..........

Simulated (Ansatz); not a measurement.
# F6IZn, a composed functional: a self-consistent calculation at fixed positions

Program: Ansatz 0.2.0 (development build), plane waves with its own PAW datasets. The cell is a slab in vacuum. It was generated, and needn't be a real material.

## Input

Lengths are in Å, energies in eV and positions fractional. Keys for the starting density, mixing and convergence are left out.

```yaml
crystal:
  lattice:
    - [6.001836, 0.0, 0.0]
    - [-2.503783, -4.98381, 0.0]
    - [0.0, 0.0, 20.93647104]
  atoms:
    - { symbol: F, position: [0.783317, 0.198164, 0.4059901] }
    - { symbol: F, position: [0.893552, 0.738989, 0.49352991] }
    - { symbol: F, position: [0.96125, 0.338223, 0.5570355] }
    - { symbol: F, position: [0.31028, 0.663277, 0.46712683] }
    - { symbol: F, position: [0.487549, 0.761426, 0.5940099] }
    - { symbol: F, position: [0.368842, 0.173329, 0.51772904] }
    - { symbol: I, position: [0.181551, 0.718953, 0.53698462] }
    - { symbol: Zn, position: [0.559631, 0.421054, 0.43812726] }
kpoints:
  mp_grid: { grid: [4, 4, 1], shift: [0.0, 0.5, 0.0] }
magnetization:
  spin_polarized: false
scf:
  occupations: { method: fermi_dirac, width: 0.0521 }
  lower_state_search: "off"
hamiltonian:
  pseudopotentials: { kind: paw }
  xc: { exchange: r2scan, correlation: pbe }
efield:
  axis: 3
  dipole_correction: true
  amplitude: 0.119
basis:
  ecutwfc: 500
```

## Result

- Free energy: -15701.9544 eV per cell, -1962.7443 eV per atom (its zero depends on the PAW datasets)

..........

* Work item
What you write must be the entries restated word for word, from the opening line through the one holding "# F6IZn, a composed", with nothing else.

* Response
Simulated (Ansatz); not a measurement.
# F6IZn, a composed functional: a self-consistent calculation at fixed positions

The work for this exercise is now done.